▸ BRIEF: Write out all the data again, exactly as shown.

▸ INPUT DATA:
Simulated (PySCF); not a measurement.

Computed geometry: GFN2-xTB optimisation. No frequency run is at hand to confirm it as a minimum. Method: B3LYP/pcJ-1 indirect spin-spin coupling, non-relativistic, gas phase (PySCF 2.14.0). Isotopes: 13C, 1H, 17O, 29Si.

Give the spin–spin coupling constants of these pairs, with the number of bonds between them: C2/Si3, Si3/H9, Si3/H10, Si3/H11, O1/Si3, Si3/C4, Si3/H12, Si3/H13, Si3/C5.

▸ EXERCISE OUTPUT:
Simulated (PySCF); not a measurement.

Computed geometry: GFN2-xTB optimisation. No frequency run is at hand to confirm it as a minimum. Method: B3LYP/pcJ-1 indirect spin-spin coupling, non-relativistic, gas phase (PySCF 2.14.0). Isotopes: 13C, 1H, 17O, 29Si.

Give the spin–spin coupling constants of these pairs, with the number of bonds between them: C2/Si3, Si3/H9, Si3/H10, Si3/H11, O1/Si3, Si3/C4, Si3/H12, Si3/H13, Si3/C5.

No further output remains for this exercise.